--- START ---

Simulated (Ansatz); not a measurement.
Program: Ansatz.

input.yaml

--- END ---

## ACTIVITY
Please output the full listing, keeping every character the same.

## ANSWER SECTION
Simulated (Ansatz); not a measurement.
Program: Ansatz.

input.yaml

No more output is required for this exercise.